--
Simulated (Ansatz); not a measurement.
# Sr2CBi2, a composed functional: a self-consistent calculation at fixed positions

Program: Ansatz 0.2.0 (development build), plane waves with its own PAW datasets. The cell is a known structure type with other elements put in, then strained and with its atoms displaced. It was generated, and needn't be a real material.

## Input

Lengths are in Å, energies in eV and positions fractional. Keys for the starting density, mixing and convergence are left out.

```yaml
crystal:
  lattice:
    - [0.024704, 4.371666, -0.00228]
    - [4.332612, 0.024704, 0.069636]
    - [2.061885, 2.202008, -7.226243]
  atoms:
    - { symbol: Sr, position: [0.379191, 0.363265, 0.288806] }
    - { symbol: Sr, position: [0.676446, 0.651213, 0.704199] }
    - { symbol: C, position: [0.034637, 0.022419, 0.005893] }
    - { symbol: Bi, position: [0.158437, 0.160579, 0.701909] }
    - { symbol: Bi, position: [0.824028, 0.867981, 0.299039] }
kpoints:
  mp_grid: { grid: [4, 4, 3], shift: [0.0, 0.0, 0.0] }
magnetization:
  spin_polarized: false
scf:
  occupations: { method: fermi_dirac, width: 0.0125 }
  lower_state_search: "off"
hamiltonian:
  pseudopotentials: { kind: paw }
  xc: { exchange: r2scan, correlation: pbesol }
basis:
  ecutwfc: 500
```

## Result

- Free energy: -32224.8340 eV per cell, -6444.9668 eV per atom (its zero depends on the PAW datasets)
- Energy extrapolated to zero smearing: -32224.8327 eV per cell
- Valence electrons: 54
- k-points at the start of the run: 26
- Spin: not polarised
--

Required action:
Only the lines from the start of the material through the line bearing "- k-points at the start of the run: 26" are needed, restated exactly, with both end lines included.

Your response:
Simulated (Ansatz); not a measurement.
# Sr2CBi2, a composed functional: a self-consistent calculation at fixed positions

Program: Ansatz 0.2.0 (development build), plane waves with its own PAW datasets. The cell is a known structure type with other elements put in, then strained and with its atoms displaced. It was generated, and needn't be a real material.

## Input

Lengths are in Å, energies in eV and positions fractional. Keys for the starting density, mixing and convergence are left out.

```yaml
crystal:
  lattice:
    - [0.024704, 4.371666, -0.00228]
    - [4.332612, 0.024704, 0.069636]
    - [2.061885, 2.202008, -7.226243]
  atoms:
    - { symbol: Sr, position: [0.379191, 0.363265, 0.288806] }
    - { symbol: Sr, position: [0.676446, 0.651213, 0.704199] }
    - { symbol: C, position: [0.034637, 0.022419, 0.005893] }
    - { symbol: Bi, position: [0.158437, 0.160579, 0.701909] }
    - { symbol: Bi, position: [0.824028, 0.867981, 0.299039] }
kpoints:
  mp_grid: { grid: [4, 4, 3], shift: [0.0, 0.0, 0.0] }
magnetization:
  spin_polarized: false
scf:
  occupations: { method: fermi_dirac, width: 0.0125 }
  lower_state_search: "off"
hamiltonian:
  pseudopotentials: { kind: paw }
  xc: { exchange: r2scan, correlation: pbesol }
basis:
  ecutwfc: 500
```

## Result

- Free energy: -32224.8340 eV per cell, -6444.9668 eV per atom (its zero depends on the PAW datasets)
- Energy extrapolated to zero smearing: -32224.8327 eV per cell
- Valence electrons: 54
- k-points at the start of the run: 26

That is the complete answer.